> [WORK INSTRUCTION]
Retype, exactly as they appear below, the lines between the line holding "geometry at O7?**" and the line holding "atom 4 arranged?**", both ends included.

☆ ☆ ☆ ☆ ☆ ☆ ☆
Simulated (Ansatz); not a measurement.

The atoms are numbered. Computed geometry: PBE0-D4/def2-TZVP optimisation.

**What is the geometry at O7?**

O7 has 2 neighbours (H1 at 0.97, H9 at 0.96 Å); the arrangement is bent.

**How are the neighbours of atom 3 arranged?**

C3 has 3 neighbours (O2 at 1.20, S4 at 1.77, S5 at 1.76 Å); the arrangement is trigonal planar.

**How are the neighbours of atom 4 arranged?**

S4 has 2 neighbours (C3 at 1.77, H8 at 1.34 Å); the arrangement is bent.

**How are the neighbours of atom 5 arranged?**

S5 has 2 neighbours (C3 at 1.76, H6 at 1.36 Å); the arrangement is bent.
☆ ☆ ☆ ☆ ☆ ☆ ☆

> [WRITTEN ANSWER]
**What is the geometry at O7?**

O7 has 2 neighbours (H1 at 0.97, H9 at 0.96 Å); the arrangement is bent.

**How are the neighbours of atom 3 arranged?**

C3 has 3 neighbours (O2 at 1.20, S4 at 1.77, S5 at 1.76 Å); the arrangement is trigonal planar.

**How are the neighbours of atom 4 arranged?**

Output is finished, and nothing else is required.